** WORK ORDER **
Starting at the top of the entries below, set down every line exactly, please, until you reach the line with "Which level gives", which is included too.

** DATASET EXTRACT **
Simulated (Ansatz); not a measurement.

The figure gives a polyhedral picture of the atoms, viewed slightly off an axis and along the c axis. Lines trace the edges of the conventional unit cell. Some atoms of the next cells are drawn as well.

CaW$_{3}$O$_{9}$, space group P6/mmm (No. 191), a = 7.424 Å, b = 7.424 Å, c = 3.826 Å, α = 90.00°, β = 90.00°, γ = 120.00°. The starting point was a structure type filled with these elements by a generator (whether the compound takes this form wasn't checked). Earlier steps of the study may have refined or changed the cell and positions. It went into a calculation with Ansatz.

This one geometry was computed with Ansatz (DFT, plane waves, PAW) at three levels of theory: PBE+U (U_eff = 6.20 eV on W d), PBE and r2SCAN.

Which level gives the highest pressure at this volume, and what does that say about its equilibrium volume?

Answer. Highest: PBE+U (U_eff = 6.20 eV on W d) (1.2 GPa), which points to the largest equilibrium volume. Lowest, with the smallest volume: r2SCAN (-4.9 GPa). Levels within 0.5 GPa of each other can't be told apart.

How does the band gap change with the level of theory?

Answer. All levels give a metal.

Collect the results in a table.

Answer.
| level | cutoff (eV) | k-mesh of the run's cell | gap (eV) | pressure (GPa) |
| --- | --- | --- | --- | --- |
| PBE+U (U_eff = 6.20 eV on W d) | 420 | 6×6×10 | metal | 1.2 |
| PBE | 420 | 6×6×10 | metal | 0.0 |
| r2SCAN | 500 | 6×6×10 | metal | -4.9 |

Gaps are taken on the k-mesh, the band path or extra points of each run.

** PROBLEM SOLUTION **
Simulated (Ansatz); not a measurement.

The figure gives a polyhedral picture of the atoms, viewed slightly off an axis and along the c axis. Lines trace the edges of the conventional unit cell. Some atoms of the next cells are drawn as well.

CaW$_{3}$O$_{9}$, space group P6/mmm (No. 191), a = 7.424 Å, b = 7.424 Å, c = 3.826 Å, α = 90.00°, β = 90.00°, γ = 120.00°. The starting point was a structure type filled with these elements by a generator (whether the compound takes this form wasn't checked). Earlier steps of the study may have refined or changed the cell and positions. It went into a calculation with Ansatz.

This one geometry was computed with Ansatz (DFT, plane waves, PAW) at three levels of theory: PBE+U (U_eff = 6.20 eV on W d), PBE and r2SCAN.

Which level gives the highest pressure at this volume, and what does that say about its equilibrium volume?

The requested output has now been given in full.